## [Work request]
Will you return, word for word, only the lines from the top of the data below down to and including the one with "The base run"?

--
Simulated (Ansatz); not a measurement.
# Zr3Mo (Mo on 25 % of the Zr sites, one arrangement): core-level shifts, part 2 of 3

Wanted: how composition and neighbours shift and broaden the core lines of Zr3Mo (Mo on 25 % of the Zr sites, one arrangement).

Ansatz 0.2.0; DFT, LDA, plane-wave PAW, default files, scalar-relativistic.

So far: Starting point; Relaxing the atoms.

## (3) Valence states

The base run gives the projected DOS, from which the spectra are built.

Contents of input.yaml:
--

## [Written solution]
Simulated (Ansatz); not a measurement.
# Zr3Mo (Mo on 25 % of the Zr sites, one arrangement): core-level shifts, part 2 of 3

Wanted: how composition and neighbours shift and broaden the core lines of Zr3Mo (Mo on 25 % of the Zr sites, one arrangement).

Ansatz 0.2.0; DFT, LDA, plane-wave PAW, default files, scalar-relativistic.

So far: Starting point; Relaxing the atoms.

## (3) Valence states

The base run gives the projected DOS, from which the spectra are built.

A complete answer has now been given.